============

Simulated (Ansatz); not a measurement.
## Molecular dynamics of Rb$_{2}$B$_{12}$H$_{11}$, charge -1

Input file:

============

**WORK REQUEST**
Reply with every line of the material above, unaltered.

**ANSWER SPACE**
Simulated (Ansatz); not a measurement.
## Molecular dynamics of Rb$_{2}$B$_{12}$H$_{11}$, charge -1

Input file:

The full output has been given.